● Assignment
Write the entries out exactly, with the final line being the one containing "The fluid at".

● Supplied entries

***

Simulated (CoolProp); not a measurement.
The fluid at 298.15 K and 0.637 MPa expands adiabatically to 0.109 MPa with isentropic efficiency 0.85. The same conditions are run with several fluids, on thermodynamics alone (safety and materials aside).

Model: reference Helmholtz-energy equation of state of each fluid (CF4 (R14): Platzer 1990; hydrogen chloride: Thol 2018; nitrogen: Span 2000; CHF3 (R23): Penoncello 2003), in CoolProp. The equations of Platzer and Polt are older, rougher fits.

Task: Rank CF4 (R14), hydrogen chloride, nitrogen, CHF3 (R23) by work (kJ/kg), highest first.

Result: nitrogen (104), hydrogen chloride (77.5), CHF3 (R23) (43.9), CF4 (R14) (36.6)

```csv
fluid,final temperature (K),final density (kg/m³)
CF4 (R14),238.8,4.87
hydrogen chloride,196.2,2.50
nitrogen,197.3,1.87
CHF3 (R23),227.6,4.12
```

***

● Task solution
Simulated (CoolProp); not a measurement.
The fluid at 298.15 K and 0.637 MPa expands adiabatically to 0.109 MPa with isentropic efficiency 0.85. The same conditions are run with several fluids, on thermodynamics alone (safety and materials aside).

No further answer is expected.